* [Exercise]: Copy the listing below line for line, from its opening line to the one with "Terminations of the", both included; stop there.

(Extracted material Opens)

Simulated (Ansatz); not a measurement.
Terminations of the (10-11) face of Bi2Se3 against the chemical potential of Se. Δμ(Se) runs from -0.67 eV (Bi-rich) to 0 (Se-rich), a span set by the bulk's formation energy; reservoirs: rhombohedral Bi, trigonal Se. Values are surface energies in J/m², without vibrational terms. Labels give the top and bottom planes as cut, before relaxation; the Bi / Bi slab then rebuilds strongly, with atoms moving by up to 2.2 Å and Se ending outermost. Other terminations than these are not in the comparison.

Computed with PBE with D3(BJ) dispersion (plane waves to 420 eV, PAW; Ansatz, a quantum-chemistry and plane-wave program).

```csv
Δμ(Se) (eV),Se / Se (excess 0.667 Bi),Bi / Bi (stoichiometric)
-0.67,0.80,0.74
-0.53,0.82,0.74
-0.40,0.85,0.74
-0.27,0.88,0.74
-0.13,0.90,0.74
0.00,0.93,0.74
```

(Extracted material Closes)

* [Task result]:
Simulated (Ansatz); not a measurement.
Terminations of the (10-11) face of Bi2Se3 against the chemical potential of Se. Δμ(Se) runs from -0.67 eV (Bi-rich) to 0 (Se-rich), a span set by the bulk's formation energy; reservoirs: rhombohedral Bi, trigonal Se. Values are surface energies in J/m², without vibrational terms. Labels give the top and bottom planes as cut, before relaxation; the Bi / Bi slab then rebuilds strongly, with atoms moving by up to 2.2 Å and Se ending outermost. Other terminations than these are not in the comparison.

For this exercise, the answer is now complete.